..............................

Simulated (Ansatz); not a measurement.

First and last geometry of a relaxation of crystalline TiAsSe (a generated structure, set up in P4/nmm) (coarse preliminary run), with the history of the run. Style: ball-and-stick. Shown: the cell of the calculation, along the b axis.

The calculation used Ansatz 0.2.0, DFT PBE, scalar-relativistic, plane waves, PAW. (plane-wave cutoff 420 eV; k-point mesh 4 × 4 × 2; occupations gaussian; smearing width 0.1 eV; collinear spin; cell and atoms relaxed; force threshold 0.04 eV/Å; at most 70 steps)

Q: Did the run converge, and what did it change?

..............................

All records shown above must be set down again verbatim.

**Reply**
Simulated (Ansatz); not a measurement.

First and last geometry of a relaxation of crystalline TiAsSe (a generated structure, set up in P4/nmm) (coarse preliminary run), with the history of the run. Style: ball-and-stick. Shown: the cell of the calculation, along the b axis.

The calculation used Ansatz 0.2.0, DFT PBE, scalar-relativistic, plane waves, PAW. (plane-wave cutoff 420 eV; k-point mesh 4 × 4 × 2; occupations gaussian; smearing width 0.1 eV; collinear spin; cell and atoms relaxed; force threshold 0.04 eV/Å; at most 70 steps)

Q: Did the run converge, and what did it change?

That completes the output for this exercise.